[WORK TASK] A verbatim copy of every entry is required.

DATASET EXTRACT below:
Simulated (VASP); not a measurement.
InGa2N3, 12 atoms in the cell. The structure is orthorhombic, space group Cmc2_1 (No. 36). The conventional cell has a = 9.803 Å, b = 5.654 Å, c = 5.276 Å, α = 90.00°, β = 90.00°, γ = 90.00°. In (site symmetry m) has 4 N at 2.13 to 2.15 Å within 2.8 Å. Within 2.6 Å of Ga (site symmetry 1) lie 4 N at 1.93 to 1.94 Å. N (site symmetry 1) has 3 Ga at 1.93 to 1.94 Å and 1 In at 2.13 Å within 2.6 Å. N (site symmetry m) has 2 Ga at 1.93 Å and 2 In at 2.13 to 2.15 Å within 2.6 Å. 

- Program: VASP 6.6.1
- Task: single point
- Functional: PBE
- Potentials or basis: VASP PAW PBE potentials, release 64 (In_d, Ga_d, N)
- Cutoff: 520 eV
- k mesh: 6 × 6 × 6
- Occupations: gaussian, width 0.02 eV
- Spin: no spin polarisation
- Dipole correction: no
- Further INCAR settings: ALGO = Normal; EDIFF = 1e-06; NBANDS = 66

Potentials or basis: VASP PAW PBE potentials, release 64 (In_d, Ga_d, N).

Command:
End of DATASET EXTRACT.

[YOUR SOLUTION]
Simulated (VASP); not a measurement.
InGa2N3, 12 atoms in the cell. The structure is orthorhombic, space group Cmc2_1 (No. 36). The conventional cell has a = 9.803 Å, b = 5.654 Å, c = 5.276 Å, α = 90.00°, β = 90.00°, γ = 90.00°. In (site symmetry m) has 4 N at 2.13 to 2.15 Å within 2.8 Å. Within 2.6 Å of Ga (site symmetry 1) lie 4 N at 1.93 to 1.94 Å. N (site symmetry 1) has 3 Ga at 1.93 to 1.94 Å and 1 In at 2.13 Å within 2.6 Å. N (site symmetry m) has 2 Ga at 1.93 Å and 2 In at 2.13 to 2.15 Å within 2.6 Å. 

- Program: VASP 6.6.1
- Task: single point
- Functional: PBE
- Potentials or basis: VASP PAW PBE potentials, release 64 (In_d, Ga_d, N)
- Cutoff: 520 eV
- k mesh: 6 × 6 × 6
- Occupations: gaussian, width 0.02 eV
- Spin: no spin polarisation
- Dipole correction: no
- Further INCAR settings: ALGO = Normal; EDIFF = 1e-06; NBANDS = 66

Potentials or basis: VASP PAW PBE potentials, release 64 (In_d, Ga_d, N).

Command:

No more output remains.